### DATA EXCERPTS
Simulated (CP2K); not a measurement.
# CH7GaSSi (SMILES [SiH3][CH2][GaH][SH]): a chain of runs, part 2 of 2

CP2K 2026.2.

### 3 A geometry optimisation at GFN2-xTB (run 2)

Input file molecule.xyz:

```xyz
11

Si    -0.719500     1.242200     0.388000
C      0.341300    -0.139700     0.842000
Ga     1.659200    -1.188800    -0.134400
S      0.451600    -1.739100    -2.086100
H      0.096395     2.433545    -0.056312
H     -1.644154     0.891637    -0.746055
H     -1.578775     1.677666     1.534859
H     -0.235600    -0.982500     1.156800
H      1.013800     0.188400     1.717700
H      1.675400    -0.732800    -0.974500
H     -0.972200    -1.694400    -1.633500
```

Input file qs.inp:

### WORK ITEM
Reproduce the data shown above exactly, including every line.

### ANSWER SPACE
Simulated (CP2K); not a measurement.
# CH7GaSSi (SMILES [SiH3][CH2][GaH][SH]): a chain of runs, part 2 of 2

CP2K 2026.2.

### 3 A geometry optimisation at GFN2-xTB (run 2)

Input file molecule.xyz:

```xyz
11

Si    -0.719500     1.242200     0.388000
C      0.341300    -0.139700     0.842000
Ga     1.659200    -1.188800    -0.134400
S      0.451600    -1.739100    -2.086100
H      0.096395     2.433545    -0.056312
H     -1.644154     0.891637    -0.746055
H     -1.578775     1.677666     1.534859
H     -0.235600    -0.982500     1.156800
H      1.013800     0.188400     1.717700
H      1.675400    -0.732800    -0.974500
H     -0.972200    -1.694400    -1.633500
```

Input file qs.inp:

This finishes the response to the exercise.